Data section
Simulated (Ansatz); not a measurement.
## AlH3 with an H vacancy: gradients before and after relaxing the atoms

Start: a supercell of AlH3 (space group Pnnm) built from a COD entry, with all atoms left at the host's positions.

Work instruction
The material above needs to be reproduced exactly as written.

Solution
Simulated (Ansatz); not a measurement.
## AlH3 with an H vacancy: gradients before and after relaxing the atoms

Start: a supercell of AlH3 (space group Pnnm) built from a COD entry, with all atoms left at the host's positions.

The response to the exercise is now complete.